*** Opening of RAW DATA ***

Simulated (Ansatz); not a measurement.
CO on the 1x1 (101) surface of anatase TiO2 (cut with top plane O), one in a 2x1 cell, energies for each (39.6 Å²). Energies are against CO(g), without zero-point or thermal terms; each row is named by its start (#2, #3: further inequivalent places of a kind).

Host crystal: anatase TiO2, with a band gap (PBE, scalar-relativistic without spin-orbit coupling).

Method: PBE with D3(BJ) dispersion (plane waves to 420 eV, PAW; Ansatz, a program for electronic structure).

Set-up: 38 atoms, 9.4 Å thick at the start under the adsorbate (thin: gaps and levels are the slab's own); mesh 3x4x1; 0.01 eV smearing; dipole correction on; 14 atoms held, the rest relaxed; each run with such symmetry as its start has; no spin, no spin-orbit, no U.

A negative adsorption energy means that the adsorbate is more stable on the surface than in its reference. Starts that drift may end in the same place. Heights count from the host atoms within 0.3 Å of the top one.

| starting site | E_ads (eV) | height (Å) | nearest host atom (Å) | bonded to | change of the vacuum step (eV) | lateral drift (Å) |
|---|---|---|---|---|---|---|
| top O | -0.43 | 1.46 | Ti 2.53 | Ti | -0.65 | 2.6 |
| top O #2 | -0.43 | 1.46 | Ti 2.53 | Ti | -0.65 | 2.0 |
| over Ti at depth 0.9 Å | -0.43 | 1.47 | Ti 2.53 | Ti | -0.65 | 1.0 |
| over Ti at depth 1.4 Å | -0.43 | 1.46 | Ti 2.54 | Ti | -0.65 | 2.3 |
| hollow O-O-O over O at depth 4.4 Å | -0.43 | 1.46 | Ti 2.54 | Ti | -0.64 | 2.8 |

*** Close of RAW DATA ***

*WORK REQUEST*:
Please give again the lines above between the line holding "-0.65 | 1.0 |" and the line holding "-0.65 | 2.3 |", inclusive, exactly as they are and with nothing added.

*REPLY*:
| over Ti at depth 0.9 Å | -0.43 | 1.47 | Ti 2.53 | Ti | -0.65 | 1.0 |
| over Ti at depth 1.4 Å | -0.43 | 1.46 | Ti 2.54 | Ti | -0.65 | 2.3 |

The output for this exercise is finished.